-----

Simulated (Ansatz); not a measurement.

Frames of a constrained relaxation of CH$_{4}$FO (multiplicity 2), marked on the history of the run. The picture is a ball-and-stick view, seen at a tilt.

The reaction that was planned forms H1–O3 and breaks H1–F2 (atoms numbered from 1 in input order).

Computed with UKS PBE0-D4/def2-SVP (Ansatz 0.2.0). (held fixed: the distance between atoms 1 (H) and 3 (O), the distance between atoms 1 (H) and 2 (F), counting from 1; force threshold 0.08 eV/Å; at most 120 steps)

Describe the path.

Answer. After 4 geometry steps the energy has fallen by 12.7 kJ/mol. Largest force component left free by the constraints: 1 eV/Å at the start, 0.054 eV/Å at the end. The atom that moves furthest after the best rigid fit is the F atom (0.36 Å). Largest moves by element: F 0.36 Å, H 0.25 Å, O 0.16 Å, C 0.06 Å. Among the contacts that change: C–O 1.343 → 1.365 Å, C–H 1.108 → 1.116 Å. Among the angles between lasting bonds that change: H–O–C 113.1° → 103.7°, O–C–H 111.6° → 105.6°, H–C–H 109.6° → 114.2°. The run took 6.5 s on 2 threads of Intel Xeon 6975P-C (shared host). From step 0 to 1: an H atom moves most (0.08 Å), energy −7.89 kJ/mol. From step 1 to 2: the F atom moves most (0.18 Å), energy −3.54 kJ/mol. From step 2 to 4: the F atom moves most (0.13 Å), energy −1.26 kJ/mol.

-----

- [Work item]:
Quote, with nothing altered, all lines from the start of the entries to the line that carries "Describe the path.", inclusive.

- [Task output]:
Simulated (Ansatz); not a measurement.

Frames of a constrained relaxation of CH$_{4}$FO (multiplicity 2), marked on the history of the run. The picture is a ball-and-stick view, seen at a tilt.

The reaction that was planned forms H1–O3 and breaks H1–F2 (atoms numbered from 1 in input order).

Computed with UKS PBE0-D4/def2-SVP (Ansatz 0.2.0). (held fixed: the distance between atoms 1 (H) and 3 (O), the distance between atoms 1 (H) and 2 (F), counting from 1; force threshold 0.08 eV/Å; at most 120 steps)

Describe the path.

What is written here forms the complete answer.